▸ Data under study
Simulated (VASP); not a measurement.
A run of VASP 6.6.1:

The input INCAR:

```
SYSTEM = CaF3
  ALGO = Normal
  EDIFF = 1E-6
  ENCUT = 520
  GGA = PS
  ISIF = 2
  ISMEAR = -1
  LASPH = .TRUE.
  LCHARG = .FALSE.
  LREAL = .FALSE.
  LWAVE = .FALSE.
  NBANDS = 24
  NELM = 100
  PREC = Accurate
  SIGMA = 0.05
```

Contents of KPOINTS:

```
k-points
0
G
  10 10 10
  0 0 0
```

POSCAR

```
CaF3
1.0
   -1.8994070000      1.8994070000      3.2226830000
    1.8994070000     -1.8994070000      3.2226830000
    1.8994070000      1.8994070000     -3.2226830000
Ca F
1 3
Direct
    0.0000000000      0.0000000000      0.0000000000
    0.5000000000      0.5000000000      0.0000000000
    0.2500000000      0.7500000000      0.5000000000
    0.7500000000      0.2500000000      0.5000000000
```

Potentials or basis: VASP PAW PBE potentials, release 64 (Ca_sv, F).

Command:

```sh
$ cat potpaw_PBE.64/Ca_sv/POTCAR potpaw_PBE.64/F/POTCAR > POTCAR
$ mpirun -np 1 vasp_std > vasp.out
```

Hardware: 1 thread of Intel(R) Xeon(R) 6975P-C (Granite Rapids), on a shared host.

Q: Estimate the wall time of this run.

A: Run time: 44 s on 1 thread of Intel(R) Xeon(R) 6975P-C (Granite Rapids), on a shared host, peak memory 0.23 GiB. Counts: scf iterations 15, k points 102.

▸ Assigned task
For each record in the listing, output it again exactly.

▸ Result
Simulated (VASP); not a measurement.
A run of VASP 6.6.1:

The input INCAR:

```
SYSTEM = CaF3
  ALGO = Normal
  EDIFF = 1E-6
  ENCUT = 520
  GGA = PS
  ISIF = 2
  ISMEAR = -1
  LASPH = .TRUE.
  LCHARG = .FALSE.
  LREAL = .FALSE.
  LWAVE = .FALSE.
  NBANDS = 24
  NELM = 100
  PREC = Accurate
  SIGMA = 0.05
```

Contents of KPOINTS:

```
k-points
0
G
  10 10 10
  0 0 0
```

POSCAR

```
CaF3
1.0
   -1.8994070000      1.8994070000      3.2226830000
    1.8994070000     -1.8994070000      3.2226830000
    1.8994070000      1.8994070000     -3.2226830000
Ca F
1 3
Direct
    0.0000000000      0.0000000000      0.0000000000
    0.5000000000      0.5000000000      0.0000000000
    0.2500000000      0.7500000000      0.5000000000
    0.7500000000      0.2500000000      0.5000000000
```

Potentials or basis: VASP PAW PBE potentials, release 64 (Ca_sv, F).

Command:

```sh
$ cat potpaw_PBE.64/Ca_sv/POTCAR potpaw_PBE.64/F/POTCAR > POTCAR
$ mpirun -np 1 vasp_std > vasp.out
```

Hardware: 1 thread of Intel(R) Xeon(R) 6975P-C (Granite Rapids), on a shared host.

Q: Estimate the wall time of this run.

A: Run time: 44 s on 1 thread of Intel(R) Xeon(R) 6975P-C (Granite Rapids), on a shared host, peak memory 0.23 GiB. Counts: scf iterations 15, k points 102.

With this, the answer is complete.